● Task item
Using the records below, repeat exactly the lines from the one holding "The candidate was" through the one holding "Problem. What are", both ends included, and no others.

-- Supplied data follows --

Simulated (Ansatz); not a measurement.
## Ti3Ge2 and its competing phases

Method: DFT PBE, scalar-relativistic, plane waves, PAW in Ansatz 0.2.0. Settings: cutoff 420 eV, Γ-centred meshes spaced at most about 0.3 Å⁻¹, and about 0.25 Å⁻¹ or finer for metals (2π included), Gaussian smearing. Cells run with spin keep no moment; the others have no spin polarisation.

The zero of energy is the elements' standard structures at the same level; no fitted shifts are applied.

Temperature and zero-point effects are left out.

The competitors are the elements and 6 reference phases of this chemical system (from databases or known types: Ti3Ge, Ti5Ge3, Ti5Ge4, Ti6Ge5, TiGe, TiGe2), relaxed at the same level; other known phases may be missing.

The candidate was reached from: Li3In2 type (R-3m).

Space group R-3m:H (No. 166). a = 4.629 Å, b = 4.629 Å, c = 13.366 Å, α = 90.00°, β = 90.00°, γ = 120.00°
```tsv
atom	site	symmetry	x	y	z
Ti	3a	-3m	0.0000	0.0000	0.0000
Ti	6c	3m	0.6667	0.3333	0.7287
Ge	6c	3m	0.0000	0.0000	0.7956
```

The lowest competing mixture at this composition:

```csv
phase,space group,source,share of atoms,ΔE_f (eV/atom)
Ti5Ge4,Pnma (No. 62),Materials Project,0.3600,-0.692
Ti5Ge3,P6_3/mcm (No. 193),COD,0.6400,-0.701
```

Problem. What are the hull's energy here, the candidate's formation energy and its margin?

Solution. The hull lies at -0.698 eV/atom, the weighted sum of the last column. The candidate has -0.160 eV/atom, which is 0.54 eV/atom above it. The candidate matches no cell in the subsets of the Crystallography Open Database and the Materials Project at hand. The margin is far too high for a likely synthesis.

-- Supplied data concluded --

● Task response
The candidate was reached from: Li3In2 type (R-3m).

Space group R-3m:H (No. 166). a = 4.629 Å, b = 4.629 Å, c = 13.366 Å, α = 90.00°, β = 90.00°, γ = 120.00°
```tsv
atom	site	symmetry	x	y	z
Ti	3a	-3m	0.0000	0.0000	0.0000
Ti	6c	3m	0.6667	0.3333	0.7287
Ge	6c	3m	0.0000	0.0000	0.7956
```

The lowest competing mixture at this composition:

```csv
phase,space group,source,share of atoms,ΔE_f (eV/atom)
Ti5Ge4,Pnma (No. 62),Materials Project,0.3600,-0.692
Ti5Ge3,P6_3/mcm (No. 193),COD,0.6400,-0.701
```

Problem. What are the hull's energy here, the candidate's formation energy and its margin?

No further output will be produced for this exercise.